Activity →
Please give back only the lines below from the one containing "This is the PBEsol-relaxed structure." to the one containing "Space group P4/mmm", each repeated word for word, both ends included.

Recorded information →
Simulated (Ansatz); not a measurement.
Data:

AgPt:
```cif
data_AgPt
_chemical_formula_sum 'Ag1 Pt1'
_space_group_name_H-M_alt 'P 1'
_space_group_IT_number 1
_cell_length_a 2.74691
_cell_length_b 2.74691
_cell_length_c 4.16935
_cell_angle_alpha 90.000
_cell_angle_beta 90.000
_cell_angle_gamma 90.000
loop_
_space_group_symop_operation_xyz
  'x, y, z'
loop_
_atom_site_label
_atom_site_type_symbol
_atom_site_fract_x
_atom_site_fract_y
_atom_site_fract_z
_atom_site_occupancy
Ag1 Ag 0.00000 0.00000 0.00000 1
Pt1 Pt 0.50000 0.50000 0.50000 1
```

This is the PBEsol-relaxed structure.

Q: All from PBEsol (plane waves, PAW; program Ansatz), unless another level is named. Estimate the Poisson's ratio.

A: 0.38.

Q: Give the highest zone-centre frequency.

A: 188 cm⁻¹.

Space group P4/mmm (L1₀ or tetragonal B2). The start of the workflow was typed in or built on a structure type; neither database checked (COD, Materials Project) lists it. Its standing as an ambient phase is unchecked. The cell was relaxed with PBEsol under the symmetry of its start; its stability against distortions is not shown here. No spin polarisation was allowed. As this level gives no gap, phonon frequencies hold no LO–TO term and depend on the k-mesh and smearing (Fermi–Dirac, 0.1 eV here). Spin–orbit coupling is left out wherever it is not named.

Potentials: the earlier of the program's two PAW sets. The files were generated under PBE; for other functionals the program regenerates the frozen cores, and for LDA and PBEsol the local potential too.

Task result →
This is the PBEsol-relaxed structure.

Q: All from PBEsol (plane waves, PAW; program Ansatz), unless another level is named. Estimate the Poisson's ratio.

A: 0.38.

Q: Give the highest zone-centre frequency.

A: 188 cm⁻¹.

Space group P4/mmm (L1₀ or tetragonal B2). The start of the workflow was typed in or built on a structure type; neither database checked (COD, Materials Project) lists it. Its standing as an ambient phase is unchecked. The cell was relaxed with PBEsol under the symmetry of its start; its stability against distortions is not shown here. No spin polarisation was allowed. As this level gives no gap, phonon frequencies hold no LO–TO term and depend on the k-mesh and smearing (Fermi–Dirac, 0.1 eV here). Spin–orbit coupling is left out wherever it is not named.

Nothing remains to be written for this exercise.